+--

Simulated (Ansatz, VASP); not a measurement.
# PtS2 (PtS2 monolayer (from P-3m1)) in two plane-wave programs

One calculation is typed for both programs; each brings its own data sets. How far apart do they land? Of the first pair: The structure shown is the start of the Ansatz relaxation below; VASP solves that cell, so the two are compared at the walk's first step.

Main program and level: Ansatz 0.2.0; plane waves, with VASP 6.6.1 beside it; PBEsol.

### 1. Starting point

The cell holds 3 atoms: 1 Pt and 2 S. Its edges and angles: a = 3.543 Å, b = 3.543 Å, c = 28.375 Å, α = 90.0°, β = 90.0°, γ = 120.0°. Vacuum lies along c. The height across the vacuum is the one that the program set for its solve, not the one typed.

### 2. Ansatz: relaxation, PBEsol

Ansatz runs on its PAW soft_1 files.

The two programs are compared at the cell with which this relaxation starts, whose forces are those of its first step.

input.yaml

+--

> Work request
A word-for-word transcription of the data above is required.

> Problem solution
Simulated (Ansatz, VASP); not a measurement.
# PtS2 (PtS2 monolayer (from P-3m1)) in two plane-wave programs

One calculation is typed for both programs; each brings its own data sets. How far apart do they land? Of the first pair: The structure shown is the start of the Ansatz relaxation below; VASP solves that cell, so the two are compared at the walk's first step.

Main program and level: Ansatz 0.2.0; plane waves, with VASP 6.6.1 beside it; PBEsol.

### 1. Starting point

The cell holds 3 atoms: 1 Pt and 2 S. Its edges and angles: a = 3.543 Å, b = 3.543 Å, c = 28.375 Å, α = 90.0°, β = 90.0°, γ = 120.0°. Vacuum lies along c. The height across the vacuum is the one that the program set for its solve, not the one typed.

### 2. Ansatz: relaxation, PBEsol

Ansatz runs on its PAW soft_1 files.

The two programs are compared at the cell with which this relaxation starts, whose forces are those of its first step.

input.yaml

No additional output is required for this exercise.